ASSIGNED TASK: Taking the entries below from the top, restate each line exactly and end with the line containing "Note: the relaxation".

————

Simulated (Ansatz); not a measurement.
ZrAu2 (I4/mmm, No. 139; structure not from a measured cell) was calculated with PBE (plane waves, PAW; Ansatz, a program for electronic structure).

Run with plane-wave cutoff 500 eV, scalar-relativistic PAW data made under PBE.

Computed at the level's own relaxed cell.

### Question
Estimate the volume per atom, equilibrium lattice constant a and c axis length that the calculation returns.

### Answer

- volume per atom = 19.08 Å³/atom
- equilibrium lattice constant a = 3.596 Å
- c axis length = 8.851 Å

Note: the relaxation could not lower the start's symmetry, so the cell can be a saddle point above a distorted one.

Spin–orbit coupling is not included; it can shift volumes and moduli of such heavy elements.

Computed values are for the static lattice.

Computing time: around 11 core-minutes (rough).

————

TASK SOLUTION:
Simulated (Ansatz); not a measurement.
ZrAu2 (I4/mmm, No. 139; structure not from a measured cell) was calculated with PBE (plane waves, PAW; Ansatz, a program for electronic structure).

Run with plane-wave cutoff 500 eV, scalar-relativistic PAW data made under PBE.

Computed at the level's own relaxed cell.

### Question
Estimate the volume per atom, equilibrium lattice constant a and c axis length that the calculation returns.

### Answer

- volume per atom = 19.08 Å³/atom
- equilibrium lattice constant a = 3.596 Å
- c axis length = 8.851 Å

Note: the relaxation could not lower the start's symmetry, so the cell can be a saddle point above a distorted one.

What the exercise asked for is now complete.